Record extracts:
-----

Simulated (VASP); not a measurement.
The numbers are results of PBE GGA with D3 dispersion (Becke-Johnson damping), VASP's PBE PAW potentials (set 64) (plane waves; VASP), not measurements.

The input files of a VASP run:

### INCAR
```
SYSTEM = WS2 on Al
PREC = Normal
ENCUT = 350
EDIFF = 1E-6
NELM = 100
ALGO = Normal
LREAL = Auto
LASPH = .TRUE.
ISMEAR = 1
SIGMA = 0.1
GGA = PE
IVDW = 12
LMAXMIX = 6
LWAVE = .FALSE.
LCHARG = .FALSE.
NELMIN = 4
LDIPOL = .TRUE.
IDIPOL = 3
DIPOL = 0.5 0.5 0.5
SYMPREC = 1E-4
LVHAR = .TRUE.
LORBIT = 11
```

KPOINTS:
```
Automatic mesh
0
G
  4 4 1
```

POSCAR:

-----

Work item:
Each entry must be output exactly as it was written.

Reply:
Simulated (VASP); not a measurement.
The numbers are results of PBE GGA with D3 dispersion (Becke-Johnson damping), VASP's PBE PAW potentials (set 64) (plane waves; VASP), not measurements.

The input files of a VASP run:

### INCAR
```
SYSTEM = WS2 on Al
PREC = Normal
ENCUT = 350
EDIFF = 1E-6
NELM = 100
ALGO = Normal
LREAL = Auto
LASPH = .TRUE.
ISMEAR = 1
SIGMA = 0.1
GGA = PE
IVDW = 12
LMAXMIX = 6
LWAVE = .FALSE.
LCHARG = .FALSE.
NELMIN = 4
LDIPOL = .TRUE.
IDIPOL = 3
DIPOL = 0.5 0.5 0.5
SYMPREC = 1E-4
LVHAR = .TRUE.
LORBIT = 11
```

KPOINTS:
```
Automatic mesh
0
G
  4 4 1
```

POSCAR:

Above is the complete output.